§ **WORK REQUEST**:
Please set the lines down again exactly, from the top of the entries through the line that contains "none | (a) | 0.02 |".

(Beginning of GIVEN RECORDS)
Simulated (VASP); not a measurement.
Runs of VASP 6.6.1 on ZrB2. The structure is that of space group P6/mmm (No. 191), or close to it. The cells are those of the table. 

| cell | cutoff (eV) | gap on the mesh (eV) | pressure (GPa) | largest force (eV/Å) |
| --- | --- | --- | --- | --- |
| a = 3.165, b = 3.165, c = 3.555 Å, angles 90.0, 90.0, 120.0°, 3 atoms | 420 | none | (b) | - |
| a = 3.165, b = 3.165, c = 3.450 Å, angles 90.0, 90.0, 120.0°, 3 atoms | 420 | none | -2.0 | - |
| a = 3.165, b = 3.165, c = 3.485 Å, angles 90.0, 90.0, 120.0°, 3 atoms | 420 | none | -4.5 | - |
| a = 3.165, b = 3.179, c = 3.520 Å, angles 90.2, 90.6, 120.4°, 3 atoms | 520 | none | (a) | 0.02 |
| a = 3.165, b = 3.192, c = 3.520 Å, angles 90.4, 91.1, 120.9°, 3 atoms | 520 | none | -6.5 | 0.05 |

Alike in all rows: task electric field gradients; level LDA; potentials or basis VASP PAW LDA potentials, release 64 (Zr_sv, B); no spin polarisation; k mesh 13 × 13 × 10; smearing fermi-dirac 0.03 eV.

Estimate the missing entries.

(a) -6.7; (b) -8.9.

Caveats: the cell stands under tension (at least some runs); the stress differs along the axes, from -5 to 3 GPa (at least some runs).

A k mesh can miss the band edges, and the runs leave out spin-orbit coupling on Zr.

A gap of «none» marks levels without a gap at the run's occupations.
(End of GIVEN RECORDS)

§ **TASK RESULT**:
Simulated (VASP); not a measurement.
Runs of VASP 6.6.1 on ZrB2. The structure is that of space group P6/mmm (No. 191), or close to it. The cells are those of the table. 

| cell | cutoff (eV) | gap on the mesh (eV) | pressure (GPa) | largest force (eV/Å) |
| --- | --- | --- | --- | --- |
| a = 3.165, b = 3.165, c = 3.555 Å, angles 90.0, 90.0, 120.0°, 3 atoms | 420 | none | (b) | - |
| a = 3.165, b = 3.165, c = 3.450 Å, angles 90.0, 90.0, 120.0°, 3 atoms | 420 | none | -2.0 | - |
| a = 3.165, b = 3.165, c = 3.485 Å, angles 90.0, 90.0, 120.0°, 3 atoms | 420 | none | -4.5 | - |
| a = 3.165, b = 3.179, c = 3.520 Å, angles 90.2, 90.6, 120.4°, 3 atoms | 520 | none | (a) | 0.02 |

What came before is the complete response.